**Recorded data**
============
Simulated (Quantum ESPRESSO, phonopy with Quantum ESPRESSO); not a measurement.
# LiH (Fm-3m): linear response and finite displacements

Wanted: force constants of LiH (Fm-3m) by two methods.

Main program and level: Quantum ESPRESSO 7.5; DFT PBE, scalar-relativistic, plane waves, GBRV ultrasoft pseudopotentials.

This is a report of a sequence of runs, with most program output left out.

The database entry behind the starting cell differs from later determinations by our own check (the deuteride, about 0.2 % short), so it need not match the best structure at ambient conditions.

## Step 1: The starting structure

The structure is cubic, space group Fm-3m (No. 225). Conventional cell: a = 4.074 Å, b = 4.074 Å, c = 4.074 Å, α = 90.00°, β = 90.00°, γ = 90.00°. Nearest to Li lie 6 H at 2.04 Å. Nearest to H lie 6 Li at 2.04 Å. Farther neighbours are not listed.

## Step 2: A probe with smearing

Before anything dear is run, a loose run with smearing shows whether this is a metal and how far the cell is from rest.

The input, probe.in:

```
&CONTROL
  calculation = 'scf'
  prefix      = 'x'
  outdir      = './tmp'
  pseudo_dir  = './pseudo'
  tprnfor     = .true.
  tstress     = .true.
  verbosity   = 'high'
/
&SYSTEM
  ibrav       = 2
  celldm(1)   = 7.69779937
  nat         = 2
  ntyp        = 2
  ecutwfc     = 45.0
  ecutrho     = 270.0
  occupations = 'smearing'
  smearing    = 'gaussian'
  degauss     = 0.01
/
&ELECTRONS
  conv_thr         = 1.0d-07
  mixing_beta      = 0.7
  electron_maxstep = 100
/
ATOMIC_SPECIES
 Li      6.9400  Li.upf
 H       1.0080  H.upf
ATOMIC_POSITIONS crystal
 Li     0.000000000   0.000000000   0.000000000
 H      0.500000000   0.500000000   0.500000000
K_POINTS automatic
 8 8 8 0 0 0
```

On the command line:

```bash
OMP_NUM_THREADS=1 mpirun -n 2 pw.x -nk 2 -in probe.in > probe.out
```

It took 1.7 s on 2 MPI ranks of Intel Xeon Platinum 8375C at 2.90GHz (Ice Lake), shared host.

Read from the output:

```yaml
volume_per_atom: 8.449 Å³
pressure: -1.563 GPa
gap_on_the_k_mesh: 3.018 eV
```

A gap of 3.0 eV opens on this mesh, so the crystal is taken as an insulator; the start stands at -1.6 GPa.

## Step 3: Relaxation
============

**Work task**
Could you return exactly the lines above from the line with "Read from the" to the line with "A gap of 3.0", both included, and nothing else?

**Answer section**
Read from the output:

```yaml
volume_per_atom: 8.449 Å³
pressure: -1.563 GPa
gap_on_the_k_mesh: 3.018 eV
```

A gap of 3.0 eV opens on this mesh, so the crystal is taken as an insulator; the start stands at -1.6 GPa.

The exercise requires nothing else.